→ **Brief**
Every line in the data below from the one containing "It cost about" down to the one containing "A model structure", both included, must be retyped exactly; no other line is to appear.

→ **Listed entries**
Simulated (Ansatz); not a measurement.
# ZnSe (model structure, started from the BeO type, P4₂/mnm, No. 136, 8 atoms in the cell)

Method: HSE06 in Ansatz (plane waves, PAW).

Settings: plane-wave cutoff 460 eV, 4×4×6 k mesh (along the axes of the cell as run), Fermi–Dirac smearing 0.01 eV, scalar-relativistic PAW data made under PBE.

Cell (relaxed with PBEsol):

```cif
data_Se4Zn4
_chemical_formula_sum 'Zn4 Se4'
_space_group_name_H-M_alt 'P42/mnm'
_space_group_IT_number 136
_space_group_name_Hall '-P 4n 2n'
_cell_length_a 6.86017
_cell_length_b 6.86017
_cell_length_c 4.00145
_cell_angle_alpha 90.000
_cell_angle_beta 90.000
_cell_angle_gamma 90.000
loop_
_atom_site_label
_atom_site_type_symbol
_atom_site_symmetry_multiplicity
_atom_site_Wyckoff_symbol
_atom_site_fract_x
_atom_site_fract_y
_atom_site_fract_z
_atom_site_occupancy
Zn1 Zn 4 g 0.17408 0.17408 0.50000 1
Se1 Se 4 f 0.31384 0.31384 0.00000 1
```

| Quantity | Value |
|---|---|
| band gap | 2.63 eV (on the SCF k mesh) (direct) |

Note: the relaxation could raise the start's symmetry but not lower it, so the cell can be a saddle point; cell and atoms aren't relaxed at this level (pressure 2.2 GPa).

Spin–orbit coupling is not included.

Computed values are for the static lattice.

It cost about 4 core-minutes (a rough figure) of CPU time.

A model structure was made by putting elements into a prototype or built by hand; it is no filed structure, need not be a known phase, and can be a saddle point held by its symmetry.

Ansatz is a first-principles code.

→ **Reply**
It cost about 4 core-minutes (a rough figure) of CPU time.

A model structure was made by putting elements into a prototype or built by hand; it is no filed structure, need not be a known phase, and can be a saddle point held by its symmetry.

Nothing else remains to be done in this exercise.